## Provided material
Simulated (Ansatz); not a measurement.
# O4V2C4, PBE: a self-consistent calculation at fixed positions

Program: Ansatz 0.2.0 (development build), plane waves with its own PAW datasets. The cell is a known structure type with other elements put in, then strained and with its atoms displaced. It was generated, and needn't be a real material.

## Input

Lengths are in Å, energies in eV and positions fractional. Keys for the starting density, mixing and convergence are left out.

## Brief
Restate all the material exactly, word for word.

## Response area
Simulated (Ansatz); not a measurement.
# O4V2C4, PBE: a self-consistent calculation at fixed positions

Program: Ansatz 0.2.0 (development build), plane waves with its own PAW datasets. The cell is a known structure type with other elements put in, then strained and with its atoms displaced. It was generated, and needn't be a real material.

## Input

Lengths are in Å, energies in eV and positions fractional. Keys for the starting density, mixing and convergence are left out.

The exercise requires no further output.